▶ **EXERCISE**
Output exactly the lines that run from the top of the entries to the line holding "## 1. Starting point", including both of those lines.

▶ **SOURCE MATERIAL**
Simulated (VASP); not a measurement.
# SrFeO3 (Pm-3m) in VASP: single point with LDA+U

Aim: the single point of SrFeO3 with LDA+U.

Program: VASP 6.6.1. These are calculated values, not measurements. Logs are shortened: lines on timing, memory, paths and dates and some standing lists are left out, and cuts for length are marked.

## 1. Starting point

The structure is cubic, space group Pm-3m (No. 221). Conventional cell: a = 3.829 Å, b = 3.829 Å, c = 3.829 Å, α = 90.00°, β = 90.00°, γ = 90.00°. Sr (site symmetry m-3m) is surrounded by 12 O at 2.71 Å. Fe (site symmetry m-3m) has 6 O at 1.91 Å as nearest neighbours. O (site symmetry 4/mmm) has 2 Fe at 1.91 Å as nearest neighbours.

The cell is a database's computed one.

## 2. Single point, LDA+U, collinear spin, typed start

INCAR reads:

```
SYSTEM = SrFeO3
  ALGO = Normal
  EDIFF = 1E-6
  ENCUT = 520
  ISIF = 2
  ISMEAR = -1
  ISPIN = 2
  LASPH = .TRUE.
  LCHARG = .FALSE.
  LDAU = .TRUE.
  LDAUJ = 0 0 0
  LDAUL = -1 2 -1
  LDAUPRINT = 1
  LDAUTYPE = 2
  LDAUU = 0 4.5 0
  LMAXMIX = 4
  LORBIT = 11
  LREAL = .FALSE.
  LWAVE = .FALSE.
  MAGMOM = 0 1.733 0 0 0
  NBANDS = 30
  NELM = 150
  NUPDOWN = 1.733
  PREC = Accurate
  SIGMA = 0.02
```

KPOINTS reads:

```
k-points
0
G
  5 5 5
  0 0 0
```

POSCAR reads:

▶ **TASK RESULT**
Simulated (VASP); not a measurement.
# SrFeO3 (Pm-3m) in VASP: single point with LDA+U

Aim: the single point of SrFeO3 with LDA+U.

Program: VASP 6.6.1. These are calculated values, not measurements. Logs are shortened: lines on timing, memory, paths and dates and some standing lists are left out, and cuts for length are marked.

## 1. Starting point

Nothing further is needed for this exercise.